Work instruction:
Would you repeat the entries beneath, with nothing changed?

++++++++

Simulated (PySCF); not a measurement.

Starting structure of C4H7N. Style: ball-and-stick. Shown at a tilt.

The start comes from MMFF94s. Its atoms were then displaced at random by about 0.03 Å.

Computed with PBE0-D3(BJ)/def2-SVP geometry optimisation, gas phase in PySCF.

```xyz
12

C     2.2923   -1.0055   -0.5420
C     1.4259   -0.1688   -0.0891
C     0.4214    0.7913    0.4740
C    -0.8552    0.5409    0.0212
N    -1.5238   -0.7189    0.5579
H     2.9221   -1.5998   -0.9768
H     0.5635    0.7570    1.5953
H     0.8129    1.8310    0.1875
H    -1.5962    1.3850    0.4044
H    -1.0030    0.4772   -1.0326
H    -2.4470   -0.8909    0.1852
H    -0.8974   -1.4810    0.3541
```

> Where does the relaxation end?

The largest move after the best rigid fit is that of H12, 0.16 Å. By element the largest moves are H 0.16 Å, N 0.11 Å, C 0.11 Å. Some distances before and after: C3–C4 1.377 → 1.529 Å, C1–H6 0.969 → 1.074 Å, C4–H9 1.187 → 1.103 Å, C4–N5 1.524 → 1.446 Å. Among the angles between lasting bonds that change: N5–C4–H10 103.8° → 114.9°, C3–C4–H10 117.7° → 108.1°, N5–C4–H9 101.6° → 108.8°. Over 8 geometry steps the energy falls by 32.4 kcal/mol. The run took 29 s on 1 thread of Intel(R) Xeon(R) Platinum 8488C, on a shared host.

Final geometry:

++++++++

Expected answer:
Simulated (PySCF); not a measurement.

Starting structure of C4H7N. Style: ball-and-stick. Shown at a tilt.

The start comes from MMFF94s. Its atoms were then displaced at random by about 0.03 Å.

Computed with PBE0-D3(BJ)/def2-SVP geometry optimisation, gas phase in PySCF.

```xyz
12

C     2.2923   -1.0055   -0.5420
C     1.4259   -0.1688   -0.0891
C     0.4214    0.7913    0.4740
C    -0.8552    0.5409    0.0212
N    -1.5238   -0.7189    0.5579
H     2.9221   -1.5998   -0.9768
H     0.5635    0.7570    1.5953
H     0.8129    1.8310    0.1875
H    -1.5962    1.3850    0.4044
H    -1.0030    0.4772   -1.0326
H    -2.4470   -0.8909    0.1852
H    -0.8974   -1.4810    0.3541
```

> Where does the relaxation end?

The largest move after the best rigid fit is that of H12, 0.16 Å. By element the largest moves are H 0.16 Å, N 0.11 Å, C 0.11 Å. Some distances before and after: C3–C4 1.377 → 1.529 Å, C1–H6 0.969 → 1.074 Å, C4–H9 1.187 → 1.103 Å, C4–N5 1.524 → 1.446 Å. Among the angles between lasting bonds that change: N5–C4–H10 103.8° → 114.9°, C3–C4–H10 117.7° → 108.1°, N5–C4–H9 101.6° → 108.8°. Over 8 geometry steps the energy falls by 32.4 kcal/mol. The run took 29 s on 1 thread of Intel(R) Xeon(R) Platinum 8488C, on a shared host.

Final geometry:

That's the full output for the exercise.